**Data provided**
[Start of Attachment]
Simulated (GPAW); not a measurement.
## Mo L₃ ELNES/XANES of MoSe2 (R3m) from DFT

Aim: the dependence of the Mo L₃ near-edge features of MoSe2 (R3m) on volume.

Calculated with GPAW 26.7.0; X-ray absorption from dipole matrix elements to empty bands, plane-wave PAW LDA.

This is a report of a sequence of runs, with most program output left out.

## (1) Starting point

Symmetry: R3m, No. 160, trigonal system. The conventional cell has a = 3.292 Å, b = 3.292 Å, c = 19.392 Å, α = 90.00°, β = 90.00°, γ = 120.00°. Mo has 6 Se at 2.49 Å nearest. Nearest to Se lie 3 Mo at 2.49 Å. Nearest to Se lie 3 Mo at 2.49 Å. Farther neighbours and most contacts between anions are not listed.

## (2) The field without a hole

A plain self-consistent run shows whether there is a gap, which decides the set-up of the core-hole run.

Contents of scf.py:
[End of Attachment]

**Task item**
Every entry, from top to bottom, should be repeated word for word.

**Answer section**
Simulated (GPAW); not a measurement.
## Mo L₃ ELNES/XANES of MoSe2 (R3m) from DFT

Aim: the dependence of the Mo L₃ near-edge features of MoSe2 (R3m) on volume.

Calculated with GPAW 26.7.0; X-ray absorption from dipole matrix elements to empty bands, plane-wave PAW LDA.

This is a report of a sequence of runs, with most program output left out.

## (1) Starting point

Symmetry: R3m, No. 160, trigonal system. The conventional cell has a = 3.292 Å, b = 3.292 Å, c = 19.392 Å, α = 90.00°, β = 90.00°, γ = 120.00°. Mo has 6 Se at 2.49 Å nearest. Nearest to Se lie 3 Mo at 2.49 Å. Nearest to Se lie 3 Mo at 2.49 Å. Farther neighbours and most contacts between anions are not listed.

## (2) The field without a hole

A plain self-consistent run shows whether there is a gap, which decides the set-up of the core-hole run.

Contents of scf.py:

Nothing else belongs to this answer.